▶ [Given data]:
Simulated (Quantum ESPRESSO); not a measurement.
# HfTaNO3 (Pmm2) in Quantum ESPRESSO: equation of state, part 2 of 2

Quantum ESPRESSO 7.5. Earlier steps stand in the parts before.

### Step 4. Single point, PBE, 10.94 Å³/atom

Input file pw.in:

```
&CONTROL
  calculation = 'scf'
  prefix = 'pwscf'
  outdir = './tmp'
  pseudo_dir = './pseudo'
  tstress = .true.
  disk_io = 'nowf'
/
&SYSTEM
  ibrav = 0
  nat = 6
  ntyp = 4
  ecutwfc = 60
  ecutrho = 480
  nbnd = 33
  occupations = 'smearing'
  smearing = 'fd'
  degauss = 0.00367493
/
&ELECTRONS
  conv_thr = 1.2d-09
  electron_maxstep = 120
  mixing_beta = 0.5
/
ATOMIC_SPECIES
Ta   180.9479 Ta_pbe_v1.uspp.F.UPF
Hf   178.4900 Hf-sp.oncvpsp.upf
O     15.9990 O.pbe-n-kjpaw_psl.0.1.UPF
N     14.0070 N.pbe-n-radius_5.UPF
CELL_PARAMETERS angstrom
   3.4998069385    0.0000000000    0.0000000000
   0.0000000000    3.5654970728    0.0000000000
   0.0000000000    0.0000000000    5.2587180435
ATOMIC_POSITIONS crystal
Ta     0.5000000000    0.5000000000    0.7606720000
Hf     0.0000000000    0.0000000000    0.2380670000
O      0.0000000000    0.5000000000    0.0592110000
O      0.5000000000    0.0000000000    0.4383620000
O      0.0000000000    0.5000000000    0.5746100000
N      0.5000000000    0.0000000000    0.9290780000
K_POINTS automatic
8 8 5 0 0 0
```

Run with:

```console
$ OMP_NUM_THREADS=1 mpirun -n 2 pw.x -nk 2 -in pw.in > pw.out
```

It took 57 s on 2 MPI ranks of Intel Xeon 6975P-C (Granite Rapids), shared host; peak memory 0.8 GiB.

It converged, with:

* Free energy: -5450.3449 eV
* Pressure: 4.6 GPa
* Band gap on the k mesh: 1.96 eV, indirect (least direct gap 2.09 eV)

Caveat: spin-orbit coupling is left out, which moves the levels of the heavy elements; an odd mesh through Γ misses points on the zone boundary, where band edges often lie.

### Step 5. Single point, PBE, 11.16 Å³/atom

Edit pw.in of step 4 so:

▶ [Required action]: Beginning with the first line above, could you copy every line exactly, up to and including the one with "### Step 5. Single point, PBE, 11.16 Å³/atom"?

▶ [Answer box]:
Simulated (Quantum ESPRESSO); not a measurement.
# HfTaNO3 (Pmm2) in Quantum ESPRESSO: equation of state, part 2 of 2

Quantum ESPRESSO 7.5. Earlier steps stand in the parts before.

### Step 4. Single point, PBE, 10.94 Å³/atom

Input file pw.in:

```
&CONTROL
  calculation = 'scf'
  prefix = 'pwscf'
  outdir = './tmp'
  pseudo_dir = './pseudo'
  tstress = .true.
  disk_io = 'nowf'
/
&SYSTEM
  ibrav = 0
  nat = 6
  ntyp = 4
  ecutwfc = 60
  ecutrho = 480
  nbnd = 33
  occupations = 'smearing'
  smearing = 'fd'
  degauss = 0.00367493
/
&ELECTRONS
  conv_thr = 1.2d-09
  electron_maxstep = 120
  mixing_beta = 0.5
/
ATOMIC_SPECIES
Ta   180.9479 Ta_pbe_v1.uspp.F.UPF
Hf   178.4900 Hf-sp.oncvpsp.upf
O     15.9990 O.pbe-n-kjpaw_psl.0.1.UPF
N     14.0070 N.pbe-n-radius_5.UPF
CELL_PARAMETERS angstrom
   3.4998069385    0.0000000000    0.0000000000
   0.0000000000    3.5654970728    0.0000000000
   0.0000000000    0.0000000000    5.2587180435
ATOMIC_POSITIONS crystal
Ta     0.5000000000    0.5000000000    0.7606720000
Hf     0.0000000000    0.0000000000    0.2380670000
O      0.0000000000    0.5000000000    0.0592110000
O      0.5000000000    0.0000000000    0.4383620000
O      0.0000000000    0.5000000000    0.5746100000
N      0.5000000000    0.0000000000    0.9290780000
K_POINTS automatic
8 8 5 0 0 0
```

Run with:

```console
$ OMP_NUM_THREADS=1 mpirun -n 2 pw.x -nk 2 -in pw.in > pw.out
```

It took 57 s on 2 MPI ranks of Intel Xeon 6975P-C (Granite Rapids), shared host; peak memory 0.8 GiB.

It converged, with:

* Free energy: -5450.3449 eV
* Pressure: 4.6 GPa
* Band gap on the k mesh: 1.96 eV, indirect (least direct gap 2.09 eV)

Caveat: spin-orbit coupling is left out, which moves the levels of the heavy elements; an odd mesh through Γ misses points on the zone boundary, where band edges often lie.

### Step 5. Single point, PBE, 11.16 Å³/atom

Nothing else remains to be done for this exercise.